Because the listing below is to be kept intact, restate all of it word for word.

+---+

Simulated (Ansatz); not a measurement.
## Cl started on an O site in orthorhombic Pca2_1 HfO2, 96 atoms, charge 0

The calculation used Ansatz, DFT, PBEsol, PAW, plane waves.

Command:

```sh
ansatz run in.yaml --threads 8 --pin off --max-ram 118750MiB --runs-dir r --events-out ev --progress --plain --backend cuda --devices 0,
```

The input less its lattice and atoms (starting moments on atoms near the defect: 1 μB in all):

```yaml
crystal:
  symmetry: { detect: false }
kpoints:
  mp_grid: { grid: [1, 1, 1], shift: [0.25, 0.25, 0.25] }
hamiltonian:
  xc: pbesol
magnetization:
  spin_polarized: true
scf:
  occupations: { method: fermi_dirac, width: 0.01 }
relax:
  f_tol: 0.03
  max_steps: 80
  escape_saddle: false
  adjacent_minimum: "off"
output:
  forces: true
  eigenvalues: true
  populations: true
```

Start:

+---+

## WRITTEN REPLY
Simulated (Ansatz); not a measurement.
## Cl started on an O site in orthorhombic Pca2_1 HfO2, 96 atoms, charge 0

The calculation used Ansatz, DFT, PBEsol, PAW, plane waves.

Command:

```sh
ansatz run in.yaml --threads 8 --pin off --max-ram 118750MiB --runs-dir r --events-out ev --progress --plain --backend cuda --devices 0,
```

The input less its lattice and atoms (starting moments on atoms near the defect: 1 μB in all):

```yaml
crystal:
  symmetry: { detect: false }
kpoints:
  mp_grid: { grid: [1, 1, 1], shift: [0.25, 0.25, 0.25] }
hamiltonian:
  xc: pbesol
magnetization:
  spin_polarized: true
scf:
  occupations: { method: fermi_dirac, width: 0.01 }
relax:
  f_tol: 0.03
  max_steps: 80
  escape_saddle: false
  adjacent_minimum: "off"
output:
  forces: true
  eigenvalues: true
  populations: true
```

Start:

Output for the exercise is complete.